_Source material_
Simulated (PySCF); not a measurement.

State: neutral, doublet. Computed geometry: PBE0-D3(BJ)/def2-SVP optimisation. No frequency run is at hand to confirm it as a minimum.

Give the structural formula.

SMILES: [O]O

_Assignment_
Nothing should be changed: write out all of the data as is.

_Written answer_
Simulated (PySCF); not a measurement.

State: neutral, doublet. Computed geometry: PBE0-D3(BJ)/def2-SVP optimisation. No frequency run is at hand to confirm it as a minimum.

Give the structural formula.

SMILES: [O]O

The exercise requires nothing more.